▶ _WORK INSTRUCTION_
Please return the full listing below without altering anything.

▶ _SUPPLIED ENTRIES_
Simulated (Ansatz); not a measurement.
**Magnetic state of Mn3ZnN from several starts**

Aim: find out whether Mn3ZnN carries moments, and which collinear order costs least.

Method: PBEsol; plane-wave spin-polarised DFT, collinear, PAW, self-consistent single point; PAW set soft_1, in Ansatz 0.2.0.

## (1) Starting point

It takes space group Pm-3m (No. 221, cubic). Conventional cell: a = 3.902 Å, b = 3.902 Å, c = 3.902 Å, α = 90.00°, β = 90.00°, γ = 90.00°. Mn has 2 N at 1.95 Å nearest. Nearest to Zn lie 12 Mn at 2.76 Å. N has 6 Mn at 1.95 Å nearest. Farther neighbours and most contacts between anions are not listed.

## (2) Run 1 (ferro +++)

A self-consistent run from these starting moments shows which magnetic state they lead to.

▶ _RESPONSE_
Simulated (Ansatz); not a measurement.
**Magnetic state of Mn3ZnN from several starts**

Aim: find out whether Mn3ZnN carries moments, and which collinear order costs least.

Method: PBEsol; plane-wave spin-polarised DFT, collinear, PAW, self-consistent single point; PAW set soft_1, in Ansatz 0.2.0.

## (1) Starting point

It takes space group Pm-3m (No. 221, cubic). Conventional cell: a = 3.902 Å, b = 3.902 Å, c = 3.902 Å, α = 90.00°, β = 90.00°, γ = 90.00°. Mn has 2 N at 1.95 Å nearest. Nearest to Zn lie 12 Mn at 2.76 Å. N has 6 Mn at 1.95 Å nearest. Farther neighbours and most contacts between anions are not listed.

## (2) Run 1 (ferro +++)

A self-consistent run from these starting moments shows which magnetic state they lead to.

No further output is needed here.